**Information**.
*** Begin section ***

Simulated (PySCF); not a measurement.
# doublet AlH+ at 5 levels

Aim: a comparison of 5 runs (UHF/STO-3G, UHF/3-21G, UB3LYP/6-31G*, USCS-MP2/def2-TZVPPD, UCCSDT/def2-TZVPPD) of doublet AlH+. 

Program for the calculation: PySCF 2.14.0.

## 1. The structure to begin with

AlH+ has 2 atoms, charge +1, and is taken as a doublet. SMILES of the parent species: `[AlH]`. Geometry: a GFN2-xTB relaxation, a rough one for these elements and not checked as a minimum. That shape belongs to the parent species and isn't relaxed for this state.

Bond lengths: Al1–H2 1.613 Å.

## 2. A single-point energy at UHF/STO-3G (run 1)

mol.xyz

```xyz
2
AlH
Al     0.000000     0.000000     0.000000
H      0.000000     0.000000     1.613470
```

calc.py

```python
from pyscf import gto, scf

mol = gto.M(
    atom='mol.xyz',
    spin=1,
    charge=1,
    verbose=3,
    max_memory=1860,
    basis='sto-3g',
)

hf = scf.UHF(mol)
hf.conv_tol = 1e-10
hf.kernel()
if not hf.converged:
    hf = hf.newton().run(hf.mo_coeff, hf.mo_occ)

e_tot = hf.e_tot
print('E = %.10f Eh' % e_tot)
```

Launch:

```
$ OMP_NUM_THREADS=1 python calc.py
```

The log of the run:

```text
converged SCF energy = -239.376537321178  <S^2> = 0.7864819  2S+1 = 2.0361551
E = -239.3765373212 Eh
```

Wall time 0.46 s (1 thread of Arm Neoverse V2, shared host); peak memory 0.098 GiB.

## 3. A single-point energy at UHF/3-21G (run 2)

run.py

*** End section ***

**Work task**. Exactly as they appear, please write out the lines from the opening of the listing above down to the line containing "Wall time 0.46", with both end lines included.

**Task result**.
Simulated (PySCF); not a measurement.
# doublet AlH+ at 5 levels

Aim: a comparison of 5 runs (UHF/STO-3G, UHF/3-21G, UB3LYP/6-31G*, USCS-MP2/def2-TZVPPD, UCCSDT/def2-TZVPPD) of doublet AlH+. 

Program for the calculation: PySCF 2.14.0.

## 1. The structure to begin with

AlH+ has 2 atoms, charge +1, and is taken as a doublet. SMILES of the parent species: `[AlH]`. Geometry: a GFN2-xTB relaxation, a rough one for these elements and not checked as a minimum. That shape belongs to the parent species and isn't relaxed for this state.

Bond lengths: Al1–H2 1.613 Å.

## 2. A single-point energy at UHF/STO-3G (run 1)

mol.xyz

```xyz
2
AlH
Al     0.000000     0.000000     0.000000
H      0.000000     0.000000     1.613470
```

calc.py

```python
from pyscf import gto, scf

mol = gto.M(
    atom='mol.xyz',
    spin=1,
    charge=1,
    verbose=3,
    max_memory=1860,
    basis='sto-3g',
)

hf = scf.UHF(mol)
hf.conv_tol = 1e-10
hf.kernel()
if not hf.converged:
    hf = hf.newton().run(hf.mo_coeff, hf.mo_occ)

e_tot = hf.e_tot
print('E = %.10f Eh' % e_tot)
```

Launch:

```
$ OMP_NUM_THREADS=1 python calc.py
```

The log of the run:

```text
converged SCF energy = -239.376537321178  <S^2> = 0.7864819  2S+1 = 2.0361551
E = -239.3765373212 Eh
```

Wall time 0.46 s (1 thread of Arm Neoverse V2, shared host); peak memory 0.098 GiB.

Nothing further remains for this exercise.